#### [EXCERPTED DATA]
== Segment start ==

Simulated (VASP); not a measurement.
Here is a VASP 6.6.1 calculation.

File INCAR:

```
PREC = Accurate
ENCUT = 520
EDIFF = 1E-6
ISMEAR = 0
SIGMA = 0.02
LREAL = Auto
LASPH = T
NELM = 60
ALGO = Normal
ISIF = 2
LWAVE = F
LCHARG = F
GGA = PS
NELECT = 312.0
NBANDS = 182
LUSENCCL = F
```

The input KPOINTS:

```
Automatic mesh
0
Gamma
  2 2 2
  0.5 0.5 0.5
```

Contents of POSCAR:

== Segment end ==

#### [WORK ORDER]
Going line by line, copy the data above exactly.

#### [SOLUTION]
Simulated (VASP); not a measurement.
Here is a VASP 6.6.1 calculation.

File INCAR:

```
PREC = Accurate
ENCUT = 520
EDIFF = 1E-6
ISMEAR = 0
SIGMA = 0.02
LREAL = Auto
LASPH = T
NELM = 60
ALGO = Normal
ISIF = 2
LWAVE = F
LCHARG = F
GGA = PS
NELECT = 312.0
NBANDS = 182
LUSENCCL = F
```

The input KPOINTS:

```
Automatic mesh
0
Gamma
  2 2 2
  0.5 0.5 0.5
```

Contents of POSCAR:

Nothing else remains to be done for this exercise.